**WORK TASK:** Exactly as written, copy the lines of the data below from the first through the one containing "Here is the".

**ENTRIES SUPPLIED:**
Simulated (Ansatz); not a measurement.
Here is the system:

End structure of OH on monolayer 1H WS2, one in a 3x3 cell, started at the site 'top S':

**RESULT:**
Simulated (Ansatz); not a measurement.
Here is the system:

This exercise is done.